--- STUDY MATERIAL Enclosed Below ---

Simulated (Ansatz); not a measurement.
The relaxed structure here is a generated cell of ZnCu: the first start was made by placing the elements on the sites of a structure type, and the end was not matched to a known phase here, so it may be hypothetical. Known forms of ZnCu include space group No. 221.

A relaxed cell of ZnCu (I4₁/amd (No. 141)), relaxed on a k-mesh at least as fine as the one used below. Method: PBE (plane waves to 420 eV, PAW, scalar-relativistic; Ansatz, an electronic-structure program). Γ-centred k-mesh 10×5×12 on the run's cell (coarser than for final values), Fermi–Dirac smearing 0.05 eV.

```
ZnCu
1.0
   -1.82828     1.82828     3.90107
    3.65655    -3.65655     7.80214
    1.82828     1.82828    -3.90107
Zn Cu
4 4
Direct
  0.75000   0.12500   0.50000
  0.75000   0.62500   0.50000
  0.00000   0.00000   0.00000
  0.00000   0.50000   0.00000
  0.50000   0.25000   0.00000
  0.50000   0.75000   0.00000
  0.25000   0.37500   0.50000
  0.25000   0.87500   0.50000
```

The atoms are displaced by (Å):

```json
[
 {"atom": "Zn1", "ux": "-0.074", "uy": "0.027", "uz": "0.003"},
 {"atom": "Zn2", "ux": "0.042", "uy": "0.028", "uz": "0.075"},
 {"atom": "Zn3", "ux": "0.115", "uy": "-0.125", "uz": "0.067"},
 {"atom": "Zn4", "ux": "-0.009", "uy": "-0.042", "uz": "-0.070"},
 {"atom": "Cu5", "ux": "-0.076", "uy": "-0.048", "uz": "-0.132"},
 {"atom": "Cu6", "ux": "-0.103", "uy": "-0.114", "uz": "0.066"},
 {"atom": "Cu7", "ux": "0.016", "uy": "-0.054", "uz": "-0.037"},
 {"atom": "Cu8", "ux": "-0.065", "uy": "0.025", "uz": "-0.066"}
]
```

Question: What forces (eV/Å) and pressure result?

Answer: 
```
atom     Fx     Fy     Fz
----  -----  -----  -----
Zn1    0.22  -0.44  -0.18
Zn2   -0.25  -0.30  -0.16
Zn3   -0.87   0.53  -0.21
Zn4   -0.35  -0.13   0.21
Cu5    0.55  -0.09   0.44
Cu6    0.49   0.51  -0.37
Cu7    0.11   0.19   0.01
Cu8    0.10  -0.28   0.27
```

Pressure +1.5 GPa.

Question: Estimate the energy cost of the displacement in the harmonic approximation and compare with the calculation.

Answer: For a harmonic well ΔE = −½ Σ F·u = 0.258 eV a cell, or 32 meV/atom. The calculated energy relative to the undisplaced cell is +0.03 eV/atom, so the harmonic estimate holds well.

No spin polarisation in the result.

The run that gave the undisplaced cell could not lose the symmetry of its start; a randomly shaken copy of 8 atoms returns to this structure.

--- End of Enclosed STUDY MATERIAL ---

**WORK ORDER**
Each line from the top of the material above through the line with "The relaxed structure" must be echoed exactly, and no other line.

**YOUR RESPONSE**
Simulated (Ansatz); not a measurement.
The relaxed structure here is a generated cell of ZnCu: the first start was made by placing the elements on the sites of a structure type, and the end was not matched to a known phase here, so it may be hypothetical. Known forms of ZnCu include space group No. 221.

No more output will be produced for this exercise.